• Work request
Nothing should be left out. Give all the data again exactly as written.

• Data shown
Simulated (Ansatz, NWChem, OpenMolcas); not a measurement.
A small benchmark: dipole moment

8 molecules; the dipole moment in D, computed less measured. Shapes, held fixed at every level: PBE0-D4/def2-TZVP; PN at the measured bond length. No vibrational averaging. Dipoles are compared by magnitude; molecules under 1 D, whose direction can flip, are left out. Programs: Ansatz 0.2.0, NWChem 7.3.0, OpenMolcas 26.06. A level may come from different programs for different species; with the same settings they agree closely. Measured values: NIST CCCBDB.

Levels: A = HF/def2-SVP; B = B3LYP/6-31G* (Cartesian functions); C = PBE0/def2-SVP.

• Expected answer
Simulated (Ansatz, NWChem, OpenMolcas); not a measurement.
A small benchmark: dipole moment

8 molecules; the dipole moment in D, computed less measured. Shapes, held fixed at every level: PBE0-D4/def2-TZVP; PN at the measured bond length. No vibrational averaging. Dipoles are compared by magnitude; molecules under 1 D, whose direction can flip, are left out. Programs: Ansatz 0.2.0, NWChem 7.3.0, OpenMolcas 26.06. A level may come from different programs for different species; with the same settings they agree closely. Measured values: NIST CCCBDB.

Levels: A = HF/def2-SVP; B = B3LYP/6-31G* (Cartesian functions); C = PBE0/def2-SVP.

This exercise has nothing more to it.